▶ **Given records**:
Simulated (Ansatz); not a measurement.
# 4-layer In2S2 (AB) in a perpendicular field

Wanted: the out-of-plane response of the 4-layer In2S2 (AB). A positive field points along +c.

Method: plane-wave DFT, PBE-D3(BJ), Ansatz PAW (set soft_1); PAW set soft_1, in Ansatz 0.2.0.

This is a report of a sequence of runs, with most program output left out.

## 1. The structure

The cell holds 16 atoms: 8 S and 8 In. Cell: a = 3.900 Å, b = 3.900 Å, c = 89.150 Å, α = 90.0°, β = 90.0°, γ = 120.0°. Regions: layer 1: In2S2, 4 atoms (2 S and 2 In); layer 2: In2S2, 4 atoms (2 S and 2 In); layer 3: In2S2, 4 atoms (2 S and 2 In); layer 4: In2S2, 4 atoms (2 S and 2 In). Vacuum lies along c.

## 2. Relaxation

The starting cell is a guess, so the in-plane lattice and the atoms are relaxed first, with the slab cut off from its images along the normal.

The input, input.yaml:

▶ **Work instruction**: Nothing but the exact lines from the start of the material through the line holding "## 2. Relaxation", both included, belongs in the answer.

▶ **Written reply**:
Simulated (Ansatz); not a measurement.
# 4-layer In2S2 (AB) in a perpendicular field

Wanted: the out-of-plane response of the 4-layer In2S2 (AB). A positive field points along +c.

Method: plane-wave DFT, PBE-D3(BJ), Ansatz PAW (set soft_1); PAW set soft_1, in Ansatz 0.2.0.

This is a report of a sequence of runs, with most program output left out.

## 1. The structure

The cell holds 16 atoms: 8 S and 8 In. Cell: a = 3.900 Å, b = 3.900 Å, c = 89.150 Å, α = 90.0°, β = 90.0°, γ = 120.0°. Regions: layer 1: In2S2, 4 atoms (2 S and 2 In); layer 2: In2S2, 4 atoms (2 S and 2 In); layer 3: In2S2, 4 atoms (2 S and 2 In); layer 4: In2S2, 4 atoms (2 S and 2 In). Vacuum lies along c.

## 2. Relaxation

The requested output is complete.